Entries supplied
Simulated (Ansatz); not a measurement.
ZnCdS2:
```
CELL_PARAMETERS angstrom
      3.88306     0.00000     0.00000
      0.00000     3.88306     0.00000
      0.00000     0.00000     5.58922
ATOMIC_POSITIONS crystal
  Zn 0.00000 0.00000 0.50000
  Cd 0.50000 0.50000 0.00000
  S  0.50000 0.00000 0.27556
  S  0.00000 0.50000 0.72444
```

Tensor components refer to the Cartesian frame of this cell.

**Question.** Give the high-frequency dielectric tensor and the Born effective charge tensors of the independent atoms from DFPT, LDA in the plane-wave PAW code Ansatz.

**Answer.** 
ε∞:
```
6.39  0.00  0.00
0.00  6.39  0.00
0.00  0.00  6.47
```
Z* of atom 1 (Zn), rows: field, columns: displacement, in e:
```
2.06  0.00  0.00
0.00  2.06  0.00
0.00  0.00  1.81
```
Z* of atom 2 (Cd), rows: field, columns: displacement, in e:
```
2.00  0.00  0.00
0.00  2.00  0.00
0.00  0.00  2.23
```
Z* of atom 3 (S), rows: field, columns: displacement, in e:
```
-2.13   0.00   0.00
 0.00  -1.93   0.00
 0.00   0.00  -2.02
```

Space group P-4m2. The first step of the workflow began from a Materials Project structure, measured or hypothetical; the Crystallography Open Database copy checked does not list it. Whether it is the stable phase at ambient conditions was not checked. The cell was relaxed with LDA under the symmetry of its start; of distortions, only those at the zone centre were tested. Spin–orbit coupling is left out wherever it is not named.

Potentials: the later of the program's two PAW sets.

Task item
Write down exactly every line of the material above up to and including the line containing "Space group P-4m2.".

Your response
Simulated (Ansatz); not a measurement.
ZnCdS2:
```
CELL_PARAMETERS angstrom
      3.88306     0.00000     0.00000
      0.00000     3.88306     0.00000
      0.00000     0.00000     5.58922
ATOMIC_POSITIONS crystal
  Zn 0.00000 0.00000 0.50000
  Cd 0.50000 0.50000 0.00000
  S  0.50000 0.00000 0.27556
  S  0.00000 0.50000 0.72444
```

Tensor components refer to the Cartesian frame of this cell.

**Question.** Give the high-frequency dielectric tensor and the Born effective charge tensors of the independent atoms from DFPT, LDA in the plane-wave PAW code Ansatz.

**Answer.** 
ε∞:
```
6.39  0.00  0.00
0.00  6.39  0.00
0.00  0.00  6.47
```
Z* of atom 1 (Zn), rows: field, columns: displacement, in e:
```
2.06  0.00  0.00
0.00  2.06  0.00
0.00  0.00  1.81
```
Z* of atom 2 (Cd), rows: field, columns: displacement, in e:
```
2.00  0.00  0.00
0.00  2.00  0.00
0.00  0.00  2.23
```
Z* of atom 3 (S), rows: field, columns: displacement, in e:
```
-2.13   0.00   0.00
 0.00  -1.93   0.00
 0.00   0.00  -2.02
```

Space group P-4m2. The first step of the workflow began from a Materials Project structure, measured or hypothetical; the Crystallography Open Database copy checked does not list it. Whether it is the stable phase at ambient conditions was not checked. The cell was relaxed with LDA under the symmetry of its start; of distortions, only those at the zone centre were tested. Spin–orbit coupling is left out wherever it is not named.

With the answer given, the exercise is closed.